- _Brief_
For each record below, write an exact copy.

- _Supplied records_
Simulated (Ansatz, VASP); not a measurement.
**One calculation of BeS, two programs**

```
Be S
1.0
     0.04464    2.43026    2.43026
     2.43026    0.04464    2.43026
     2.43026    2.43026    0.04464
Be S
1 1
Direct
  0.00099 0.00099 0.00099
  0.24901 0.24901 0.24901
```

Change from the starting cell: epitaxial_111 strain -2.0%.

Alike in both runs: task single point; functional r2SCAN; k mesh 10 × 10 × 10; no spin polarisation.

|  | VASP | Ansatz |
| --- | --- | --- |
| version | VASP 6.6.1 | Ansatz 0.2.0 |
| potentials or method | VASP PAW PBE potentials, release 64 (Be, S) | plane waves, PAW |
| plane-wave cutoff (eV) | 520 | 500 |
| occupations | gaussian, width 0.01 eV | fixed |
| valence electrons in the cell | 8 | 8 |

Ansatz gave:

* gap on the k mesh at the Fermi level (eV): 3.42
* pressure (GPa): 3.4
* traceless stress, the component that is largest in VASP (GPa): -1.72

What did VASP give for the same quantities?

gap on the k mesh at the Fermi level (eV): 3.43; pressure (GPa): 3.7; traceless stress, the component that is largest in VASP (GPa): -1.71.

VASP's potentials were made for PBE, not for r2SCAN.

- _Worked solution_
Simulated (Ansatz, VASP); not a measurement.
**One calculation of BeS, two programs**

```
Be S
1.0
     0.04464    2.43026    2.43026
     2.43026    0.04464    2.43026
     2.43026    2.43026    0.04464
Be S
1 1
Direct
  0.00099 0.00099 0.00099
  0.24901 0.24901 0.24901
```

Change from the starting cell: epitaxial_111 strain -2.0%.

Alike in both runs: task single point; functional r2SCAN; k mesh 10 × 10 × 10; no spin polarisation.

|  | VASP | Ansatz |
| --- | --- | --- |
| version | VASP 6.6.1 | Ansatz 0.2.0 |
| potentials or method | VASP PAW PBE potentials, release 64 (Be, S) | plane waves, PAW |
| plane-wave cutoff (eV) | 520 | 500 |
| occupations | gaussian, width 0.01 eV | fixed |
| valence electrons in the cell | 8 | 8 |

Ansatz gave:

* gap on the k mesh at the Fermi level (eV): 3.42
* pressure (GPa): 3.4
* traceless stress, the component that is largest in VASP (GPa): -1.72

What did VASP give for the same quantities?

gap on the k mesh at the Fermi level (eV): 3.43; pressure (GPa): 3.7; traceless stress, the component that is largest in VASP (GPa): -1.71.

VASP's potentials were made for PBE, not for r2SCAN.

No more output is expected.